Please copy exactly the lines that run from the start of the entries to the line containing "The numbers are", inclusive.

+++ Dataset records
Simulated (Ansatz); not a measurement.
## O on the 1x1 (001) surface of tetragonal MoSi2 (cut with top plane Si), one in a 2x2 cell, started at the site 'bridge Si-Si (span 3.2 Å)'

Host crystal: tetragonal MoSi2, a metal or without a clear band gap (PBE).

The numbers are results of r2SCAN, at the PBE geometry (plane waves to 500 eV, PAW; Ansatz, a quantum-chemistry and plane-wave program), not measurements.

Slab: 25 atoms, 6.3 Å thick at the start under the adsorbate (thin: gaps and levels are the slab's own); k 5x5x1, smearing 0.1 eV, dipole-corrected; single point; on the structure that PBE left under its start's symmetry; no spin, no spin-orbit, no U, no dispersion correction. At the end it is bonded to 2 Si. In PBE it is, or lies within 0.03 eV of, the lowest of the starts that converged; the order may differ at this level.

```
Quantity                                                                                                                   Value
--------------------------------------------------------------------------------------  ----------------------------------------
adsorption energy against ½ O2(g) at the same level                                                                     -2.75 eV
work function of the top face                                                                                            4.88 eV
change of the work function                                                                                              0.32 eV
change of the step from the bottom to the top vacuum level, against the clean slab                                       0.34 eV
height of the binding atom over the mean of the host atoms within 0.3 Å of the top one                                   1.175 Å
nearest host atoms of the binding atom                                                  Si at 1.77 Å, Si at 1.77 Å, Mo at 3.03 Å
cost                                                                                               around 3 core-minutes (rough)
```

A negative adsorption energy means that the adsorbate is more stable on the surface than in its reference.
++++++

● **Written answer**
Simulated (Ansatz); not a measurement.
## O on the 1x1 (001) surface of tetragonal MoSi2 (cut with top plane Si), one in a 2x2 cell, started at the site 'bridge Si-Si (span 3.2 Å)'

Host crystal: tetragonal MoSi2, a metal or without a clear band gap (PBE).

The numbers are results of r2SCAN, at the PBE geometry (plane waves to 500 eV, PAW; Ansatz, a quantum-chemistry and plane-wave program), not measurements.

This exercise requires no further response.